EXERCISE:
Your response must be the entire set of entries, reproduced word for word.

---------- DATA ----------

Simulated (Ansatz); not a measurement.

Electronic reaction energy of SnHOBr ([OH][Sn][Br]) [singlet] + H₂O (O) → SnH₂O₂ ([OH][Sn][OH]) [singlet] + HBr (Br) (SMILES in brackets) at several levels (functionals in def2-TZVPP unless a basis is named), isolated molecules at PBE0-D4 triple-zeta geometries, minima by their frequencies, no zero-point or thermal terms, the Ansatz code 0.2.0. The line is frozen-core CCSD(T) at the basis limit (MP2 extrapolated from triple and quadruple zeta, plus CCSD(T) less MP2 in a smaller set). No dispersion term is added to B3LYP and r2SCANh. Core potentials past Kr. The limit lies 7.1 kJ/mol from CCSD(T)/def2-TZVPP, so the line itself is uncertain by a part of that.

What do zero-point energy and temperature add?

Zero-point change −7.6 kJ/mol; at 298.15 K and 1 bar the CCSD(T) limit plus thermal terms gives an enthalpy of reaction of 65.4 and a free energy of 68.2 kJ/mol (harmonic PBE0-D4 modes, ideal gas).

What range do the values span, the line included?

----------

ANSWER SPACE:
Simulated (Ansatz); not a measurement.

Electronic reaction energy of SnHOBr ([OH][Sn][Br]) [singlet] + H₂O (O) → SnH₂O₂ ([OH][Sn][OH]) [singlet] + HBr (Br) (SMILES in brackets) at several levels (functionals in def2-TZVPP unless a basis is named), isolated molecules at PBE0-D4 triple-zeta geometries, minima by their frequencies, no zero-point or thermal terms, the Ansatz code 0.2.0. The line is frozen-core CCSD(T) at the basis limit (MP2 extrapolated from triple and quadruple zeta, plus CCSD(T) less MP2 in a smaller set). No dispersion term is added to B3LYP and r2SCANh. Core potentials past Kr. The limit lies 7.1 kJ/mol from CCSD(T)/def2-TZVPP, so the line itself is uncertain by a part of that.

What do zero-point energy and temperature add?

Zero-point change −7.6 kJ/mol; at 298.15 K and 1 bar the CCSD(T) limit plus thermal terms gives an enthalpy of reaction of 65.4 and a free energy of 68.2 kJ/mol (harmonic PBE0-D4 modes, ideal gas).

What range do the values span, the line included?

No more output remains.